- [Required action]: Nothing beyond the line containing "Calculated with an" should be printed; print each line exactly from the first line of the listing below through it.

Content starts
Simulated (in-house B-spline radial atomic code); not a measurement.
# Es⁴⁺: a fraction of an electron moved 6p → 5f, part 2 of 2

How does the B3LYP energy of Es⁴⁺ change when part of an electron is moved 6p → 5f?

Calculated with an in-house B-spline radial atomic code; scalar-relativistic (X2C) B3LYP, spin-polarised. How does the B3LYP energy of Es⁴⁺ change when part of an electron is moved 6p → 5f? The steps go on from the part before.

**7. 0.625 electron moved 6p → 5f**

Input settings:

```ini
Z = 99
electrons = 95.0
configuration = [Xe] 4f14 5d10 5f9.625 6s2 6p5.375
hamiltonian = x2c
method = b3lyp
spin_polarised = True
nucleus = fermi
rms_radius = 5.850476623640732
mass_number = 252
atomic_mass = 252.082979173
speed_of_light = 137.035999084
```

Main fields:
Content ends

- [Your solution]:
Simulated (in-house B-spline radial atomic code); not a measurement.
# Es⁴⁺: a fraction of an electron moved 6p → 5f, part 2 of 2

How does the B3LYP energy of Es⁴⁺ change when part of an electron is moved 6p → 5f?

Calculated with an in-house B-spline radial atomic code; scalar-relativistic (X2C) B3LYP, spin-polarised. How does the B3LYP energy of Es⁴⁺ change when part of an electron is moved 6p → 5f? The steps go on from the part before.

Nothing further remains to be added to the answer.